BRIEF:
Restate the listing exactly and in full.

BEGIN
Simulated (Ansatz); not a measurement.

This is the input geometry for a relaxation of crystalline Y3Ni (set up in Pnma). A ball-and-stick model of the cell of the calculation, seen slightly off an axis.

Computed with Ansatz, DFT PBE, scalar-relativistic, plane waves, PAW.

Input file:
END

EXERCISE SOLUTION:
Simulated (Ansatz); not a measurement.

This is the input geometry for a relaxation of crystalline Y3Ni (set up in Pnma). A ball-and-stick model of the cell of the calculation, seen slightly off an axis.

Computed with Ansatz, DFT PBE, scalar-relativistic, plane waves, PAW.

Input file:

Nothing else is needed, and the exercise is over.